_Work item_: Write out, unaltered, each line from the top of the records below down to the line where "The lowest energy" appears, that line included.

○ ○ ○ ○ ○
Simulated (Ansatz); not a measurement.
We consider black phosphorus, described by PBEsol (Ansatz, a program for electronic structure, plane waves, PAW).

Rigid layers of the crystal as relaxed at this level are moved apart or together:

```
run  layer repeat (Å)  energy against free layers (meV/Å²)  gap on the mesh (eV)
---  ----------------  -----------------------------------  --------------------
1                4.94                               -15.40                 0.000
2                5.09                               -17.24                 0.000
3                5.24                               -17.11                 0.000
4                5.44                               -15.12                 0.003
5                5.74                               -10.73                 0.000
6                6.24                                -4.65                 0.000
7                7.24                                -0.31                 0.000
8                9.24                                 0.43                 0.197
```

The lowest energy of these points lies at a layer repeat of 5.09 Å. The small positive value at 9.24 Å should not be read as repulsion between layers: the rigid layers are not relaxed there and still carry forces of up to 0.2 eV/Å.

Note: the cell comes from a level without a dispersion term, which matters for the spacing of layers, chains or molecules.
○ ○ ○ ○ ○

_Reply_:
Simulated (Ansatz); not a measurement.
We consider black phosphorus, described by PBEsol (Ansatz, a program for electronic structure, plane waves, PAW).

Rigid layers of the crystal as relaxed at this level are moved apart or together:

```
run  layer repeat (Å)  energy against free layers (meV/Å²)  gap on the mesh (eV)
---  ----------------  -----------------------------------  --------------------
1                4.94                               -15.40                 0.000
2                5.09                               -17.24                 0.000
3                5.24                               -17.11                 0.000
4                5.44                               -15.12                 0.003
5                5.74                               -10.73                 0.000
6                6.24                                -4.65                 0.000
7                7.24                                -0.31                 0.000
8                9.24                                 0.43                 0.197
```

The lowest energy of these points lies at a layer repeat of 5.09 Å. The small positive value at 9.24 Å should not be read as repulsion between layers: the rigid layers are not relaxed there and still carry forces of up to 0.2 eV/Å.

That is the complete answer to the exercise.